EXERCISE: Starting with the first line and ending with the one that holds "This one command", retype the entries exactly.

ENTRIES SHOWN:
════════
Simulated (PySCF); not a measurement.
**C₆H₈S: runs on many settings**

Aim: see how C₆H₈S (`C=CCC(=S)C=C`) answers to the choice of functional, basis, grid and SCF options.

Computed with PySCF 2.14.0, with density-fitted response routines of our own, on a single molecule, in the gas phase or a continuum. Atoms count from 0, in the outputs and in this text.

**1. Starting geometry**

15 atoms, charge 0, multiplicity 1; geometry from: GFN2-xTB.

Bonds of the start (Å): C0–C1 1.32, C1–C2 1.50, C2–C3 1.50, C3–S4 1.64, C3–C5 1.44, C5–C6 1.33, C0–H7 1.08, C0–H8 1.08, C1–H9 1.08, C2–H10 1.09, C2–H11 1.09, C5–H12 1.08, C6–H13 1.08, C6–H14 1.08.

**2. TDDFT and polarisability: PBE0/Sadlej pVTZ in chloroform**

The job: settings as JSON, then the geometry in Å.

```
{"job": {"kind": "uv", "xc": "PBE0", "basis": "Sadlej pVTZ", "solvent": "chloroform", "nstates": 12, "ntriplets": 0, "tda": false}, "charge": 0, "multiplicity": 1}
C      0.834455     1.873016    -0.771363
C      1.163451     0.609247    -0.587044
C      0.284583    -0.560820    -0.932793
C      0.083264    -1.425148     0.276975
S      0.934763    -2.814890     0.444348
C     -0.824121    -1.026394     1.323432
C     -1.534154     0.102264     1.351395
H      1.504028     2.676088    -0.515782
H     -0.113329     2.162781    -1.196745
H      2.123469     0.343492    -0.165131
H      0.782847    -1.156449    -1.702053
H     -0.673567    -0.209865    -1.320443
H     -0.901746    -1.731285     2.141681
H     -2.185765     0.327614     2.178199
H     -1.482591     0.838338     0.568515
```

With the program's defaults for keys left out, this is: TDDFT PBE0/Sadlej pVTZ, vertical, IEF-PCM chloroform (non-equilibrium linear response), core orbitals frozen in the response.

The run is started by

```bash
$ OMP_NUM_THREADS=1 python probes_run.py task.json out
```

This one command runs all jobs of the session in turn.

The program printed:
════════

PROBLEM SOLUTION:
Simulated (PySCF); not a measurement.
**C₆H₈S: runs on many settings**

Aim: see how C₆H₈S (`C=CCC(=S)C=C`) answers to the choice of functional, basis, grid and SCF options.

Computed with PySCF 2.14.0, with density-fitted response routines of our own, on a single molecule, in the gas phase or a continuum. Atoms count from 0, in the outputs and in this text.

**1. Starting geometry**

15 atoms, charge 0, multiplicity 1; geometry from: GFN2-xTB.

Bonds of the start (Å): C0–C1 1.32, C1–C2 1.50, C2–C3 1.50, C3–S4 1.64, C3–C5 1.44, C5–C6 1.33, C0–H7 1.08, C0–H8 1.08, C1–H9 1.08, C2–H10 1.09, C2–H11 1.09, C5–H12 1.08, C6–H13 1.08, C6–H14 1.08.

**2. TDDFT and polarisability: PBE0/Sadlej pVTZ in chloroform**

The job: settings as JSON, then the geometry in Å.

```
{"job": {"kind": "uv", "xc": "PBE0", "basis": "Sadlej pVTZ", "solvent": "chloroform", "nstates": 12, "ntriplets": 0, "tda": false}, "charge": 0, "multiplicity": 1}
C      0.834455     1.873016    -0.771363
C      1.163451     0.609247    -0.587044
C      0.284583    -0.560820    -0.932793
C      0.083264    -1.425148     0.276975
S      0.934763    -2.814890     0.444348
C     -0.824121    -1.026394     1.323432
C     -1.534154     0.102264     1.351395
H      1.504028     2.676088    -0.515782
H     -0.113329     2.162781    -1.196745
H      2.123469     0.343492    -0.165131
H      0.782847    -1.156449    -1.702053
H     -0.673567    -0.209865    -1.320443
H     -0.901746    -1.731285     2.141681
H     -2.185765     0.327614     2.178199
H     -1.482591     0.838338     0.568515
```

With the program's defaults for keys left out, this is: TDDFT PBE0/Sadlej pVTZ, vertical, IEF-PCM chloroform (non-equilibrium linear response), core orbitals frozen in the response.

The run is started by

```bash
$ OMP_NUM_THREADS=1 python probes_run.py task.json out
```

This one command runs all jobs of the session in turn.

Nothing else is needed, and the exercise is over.